Work order
Start with the first line of the data and end with the line that holds "Problem. Order these"; write out each one exactly.

Given information section start

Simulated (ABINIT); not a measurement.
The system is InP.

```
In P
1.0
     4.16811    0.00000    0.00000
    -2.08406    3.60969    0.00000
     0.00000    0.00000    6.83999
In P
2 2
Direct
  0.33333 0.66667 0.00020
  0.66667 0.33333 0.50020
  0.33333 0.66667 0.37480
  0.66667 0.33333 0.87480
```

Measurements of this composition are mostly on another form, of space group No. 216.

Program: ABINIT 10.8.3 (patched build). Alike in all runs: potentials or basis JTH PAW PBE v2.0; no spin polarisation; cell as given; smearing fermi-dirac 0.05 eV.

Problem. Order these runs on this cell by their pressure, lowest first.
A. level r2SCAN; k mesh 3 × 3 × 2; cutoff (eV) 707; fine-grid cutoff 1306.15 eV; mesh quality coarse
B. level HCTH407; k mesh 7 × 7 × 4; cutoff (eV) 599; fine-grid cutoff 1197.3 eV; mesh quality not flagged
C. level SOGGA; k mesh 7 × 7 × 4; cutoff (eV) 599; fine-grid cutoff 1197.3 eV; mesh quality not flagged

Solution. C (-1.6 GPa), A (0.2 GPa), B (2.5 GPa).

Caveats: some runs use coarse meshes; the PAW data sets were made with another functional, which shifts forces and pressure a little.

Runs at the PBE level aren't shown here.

Given information section end

Task response
Simulated (ABINIT); not a measurement.
The system is InP.

```
In P
1.0
     4.16811    0.00000    0.00000
    -2.08406    3.60969    0.00000
     0.00000    0.00000    6.83999
In P
2 2
Direct
  0.33333 0.66667 0.00020
  0.66667 0.33333 0.50020
  0.33333 0.66667 0.37480
  0.66667 0.33333 0.87480
```

Measurements of this composition are mostly on another form, of space group No. 216.

Program: ABINIT 10.8.3 (patched build). Alike in all runs: potentials or basis JTH PAW PBE v2.0; no spin polarisation; cell as given; smearing fermi-dirac 0.05 eV.

Problem. Order these runs on this cell by their pressure, lowest first.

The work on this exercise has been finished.